Work instruction:
The entries below should be output exactly as written.

Information given:
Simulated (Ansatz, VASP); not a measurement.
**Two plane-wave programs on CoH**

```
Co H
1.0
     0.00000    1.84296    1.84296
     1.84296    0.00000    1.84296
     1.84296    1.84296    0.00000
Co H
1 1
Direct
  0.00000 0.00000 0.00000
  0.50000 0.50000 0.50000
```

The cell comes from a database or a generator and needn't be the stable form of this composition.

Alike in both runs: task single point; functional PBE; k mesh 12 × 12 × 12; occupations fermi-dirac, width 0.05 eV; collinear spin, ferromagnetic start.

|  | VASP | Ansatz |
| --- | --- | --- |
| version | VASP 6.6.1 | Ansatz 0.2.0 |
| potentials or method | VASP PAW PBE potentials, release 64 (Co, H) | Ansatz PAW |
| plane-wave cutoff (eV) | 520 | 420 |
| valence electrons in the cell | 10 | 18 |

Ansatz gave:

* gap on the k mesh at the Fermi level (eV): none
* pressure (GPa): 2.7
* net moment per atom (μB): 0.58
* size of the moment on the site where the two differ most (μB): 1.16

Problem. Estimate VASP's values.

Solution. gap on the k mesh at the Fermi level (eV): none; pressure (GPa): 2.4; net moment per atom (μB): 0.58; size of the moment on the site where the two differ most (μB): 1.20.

Your solution:
Simulated (Ansatz, VASP); not a measurement.
**Two plane-wave programs on CoH**

```
Co H
1.0
     0.00000    1.84296    1.84296
     1.84296    0.00000    1.84296
     1.84296    1.84296    0.00000
Co H
1 1
Direct
  0.00000 0.00000 0.00000
  0.50000 0.50000 0.50000
```

The cell comes from a database or a generator and needn't be the stable form of this composition.

Alike in both runs: task single point; functional PBE; k mesh 12 × 12 × 12; occupations fermi-dirac, width 0.05 eV; collinear spin, ferromagnetic start.

|  | VASP | Ansatz |
| --- | --- | --- |
| version | VASP 6.6.1 | Ansatz 0.2.0 |
| potentials or method | VASP PAW PBE potentials, release 64 (Co, H) | Ansatz PAW |
| plane-wave cutoff (eV) | 520 | 420 |
| valence electrons in the cell | 10 | 18 |

Ansatz gave:

* gap on the k mesh at the Fermi level (eV): none
* pressure (GPa): 2.7
* net moment per atom (μB): 0.58
* size of the moment on the site where the two differ most (μB): 1.16

Problem. Estimate VASP's values.

Solution. gap on the k mesh at the Fermi level (eV): none; pressure (GPa): 2.4; net moment per atom (μB): 0.58; size of the moment on the site where the two differ most (μB): 1.20.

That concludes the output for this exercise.